> _WORK TASK_: Your reply should consist solely of the lines from the start of the material below through the line containing "The run did", reproduced exactly.

> _STORED DATA_:
== == ==
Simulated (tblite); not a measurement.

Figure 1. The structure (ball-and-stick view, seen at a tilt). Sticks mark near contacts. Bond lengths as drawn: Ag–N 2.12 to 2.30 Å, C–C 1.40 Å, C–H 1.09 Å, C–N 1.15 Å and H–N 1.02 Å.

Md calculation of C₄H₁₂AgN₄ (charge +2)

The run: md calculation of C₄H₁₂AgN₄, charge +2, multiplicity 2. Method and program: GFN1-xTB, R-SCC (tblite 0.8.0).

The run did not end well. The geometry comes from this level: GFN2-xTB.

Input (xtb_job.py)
== == ==

> _YOUR RESPONSE_:
Simulated (tblite); not a measurement.

Figure 1. The structure (ball-and-stick view, seen at a tilt). Sticks mark near contacts. Bond lengths as drawn: Ag–N 2.12 to 2.30 Å, C–C 1.40 Å, C–H 1.09 Å, C–N 1.15 Å and H–N 1.02 Å.

Md calculation of C₄H₁₂AgN₄ (charge +2)

The run: md calculation of C₄H₁₂AgN₄, charge +2, multiplicity 2. Method and program: GFN1-xTB, R-SCC (tblite 0.8.0).

The run did not end well. The geometry comes from this level: GFN2-xTB.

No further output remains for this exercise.